REQUIREMENT: Everything in the listing below from the line containing "Problem. How does" through the line containing "Solution. The pressure" must be repeated exactly; the remaining lines are not wanted.

SOURCE MATERIAL:
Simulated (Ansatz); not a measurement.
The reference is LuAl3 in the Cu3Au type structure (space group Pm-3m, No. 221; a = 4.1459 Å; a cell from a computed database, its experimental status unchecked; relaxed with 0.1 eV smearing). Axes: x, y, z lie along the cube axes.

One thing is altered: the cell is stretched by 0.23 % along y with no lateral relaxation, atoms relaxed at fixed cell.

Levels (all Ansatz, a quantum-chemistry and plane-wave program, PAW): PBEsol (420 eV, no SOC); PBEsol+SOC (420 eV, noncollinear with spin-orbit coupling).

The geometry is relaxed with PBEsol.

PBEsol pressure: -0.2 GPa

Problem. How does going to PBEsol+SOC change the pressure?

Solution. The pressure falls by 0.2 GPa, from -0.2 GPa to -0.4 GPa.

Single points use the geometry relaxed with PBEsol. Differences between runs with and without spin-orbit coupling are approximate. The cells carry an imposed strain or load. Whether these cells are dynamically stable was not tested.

WRITTEN RESPONSE:
Problem. How does going to PBEsol+SOC change the pressure?

Solution. The pressure falls by 0.2 GPa, from -0.2 GPa to -0.4 GPa.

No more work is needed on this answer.